Data extracts:
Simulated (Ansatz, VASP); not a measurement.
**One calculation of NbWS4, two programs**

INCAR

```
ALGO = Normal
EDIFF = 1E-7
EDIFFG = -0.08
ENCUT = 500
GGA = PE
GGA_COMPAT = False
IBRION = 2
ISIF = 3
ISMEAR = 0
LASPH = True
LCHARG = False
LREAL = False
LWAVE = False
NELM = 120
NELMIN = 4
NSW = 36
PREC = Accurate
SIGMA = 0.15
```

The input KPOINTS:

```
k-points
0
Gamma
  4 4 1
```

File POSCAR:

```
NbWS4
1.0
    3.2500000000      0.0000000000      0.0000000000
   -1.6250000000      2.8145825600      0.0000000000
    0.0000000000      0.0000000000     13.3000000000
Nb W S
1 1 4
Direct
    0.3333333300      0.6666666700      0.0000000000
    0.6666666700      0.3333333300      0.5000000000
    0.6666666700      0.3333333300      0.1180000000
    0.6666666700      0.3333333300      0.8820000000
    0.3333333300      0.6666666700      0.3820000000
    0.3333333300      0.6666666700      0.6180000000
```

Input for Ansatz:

Brief:
Print the records above exactly as written.

Your response:
Simulated (Ansatz, VASP); not a measurement.
**One calculation of NbWS4, two programs**

INCAR

```
ALGO = Normal
EDIFF = 1E-7
EDIFFG = -0.08
ENCUT = 500
GGA = PE
GGA_COMPAT = False
IBRION = 2
ISIF = 3
ISMEAR = 0
LASPH = True
LCHARG = False
LREAL = False
LWAVE = False
NELM = 120
NELMIN = 4
NSW = 36
PREC = Accurate
SIGMA = 0.15
```

The input KPOINTS:

```
k-points
0
Gamma
  4 4 1
```

File POSCAR:

```
NbWS4
1.0
    3.2500000000      0.0000000000      0.0000000000
   -1.6250000000      2.8145825600      0.0000000000
    0.0000000000      0.0000000000     13.3000000000
Nb W S
1 1 4
Direct
    0.3333333300      0.6666666700      0.0000000000
    0.6666666700      0.3333333300      0.5000000000
    0.6666666700      0.3333333300      0.1180000000
    0.6666666700      0.3333333300      0.8820000000
    0.3333333300      0.6666666700      0.3820000000
    0.3333333300      0.6666666700      0.6180000000
```

Input for Ansatz:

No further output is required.